■ Required action: The records below should be printed once more, exactly as they appear.

■ Dataset extract:
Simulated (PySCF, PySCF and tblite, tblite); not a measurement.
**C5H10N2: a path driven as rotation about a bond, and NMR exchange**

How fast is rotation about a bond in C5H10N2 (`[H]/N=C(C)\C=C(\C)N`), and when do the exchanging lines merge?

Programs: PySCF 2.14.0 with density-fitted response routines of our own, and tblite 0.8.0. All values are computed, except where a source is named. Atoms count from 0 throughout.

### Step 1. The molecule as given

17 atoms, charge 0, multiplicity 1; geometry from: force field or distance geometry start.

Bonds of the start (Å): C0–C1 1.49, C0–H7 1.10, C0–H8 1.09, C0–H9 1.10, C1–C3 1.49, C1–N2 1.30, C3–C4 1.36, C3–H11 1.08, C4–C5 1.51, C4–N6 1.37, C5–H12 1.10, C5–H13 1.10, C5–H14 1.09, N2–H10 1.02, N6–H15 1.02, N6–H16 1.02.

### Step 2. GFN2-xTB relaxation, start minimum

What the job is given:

■ Exercise response:
Simulated (PySCF, PySCF and tblite, tblite); not a measurement.
**C5H10N2: a path driven as rotation about a bond, and NMR exchange**

How fast is rotation about a bond in C5H10N2 (`[H]/N=C(C)\C=C(\C)N`), and when do the exchanging lines merge?

Programs: PySCF 2.14.0 with density-fitted response routines of our own, and tblite 0.8.0. All values are computed, except where a source is named. Atoms count from 0 throughout.

### Step 1. The molecule as given

17 atoms, charge 0, multiplicity 1; geometry from: force field or distance geometry start.

Bonds of the start (Å): C0–C1 1.49, C0–H7 1.10, C0–H8 1.09, C0–H9 1.10, C1–C3 1.49, C1–N2 1.30, C3–C4 1.36, C3–H11 1.08, C4–C5 1.51, C4–N6 1.37, C5–H12 1.10, C5–H13 1.10, C5–H14 1.09, N2–H10 1.02, N6–H15 1.02, N6–H16 1.02.

### Step 2. GFN2-xTB relaxation, start minimum

What the job is given:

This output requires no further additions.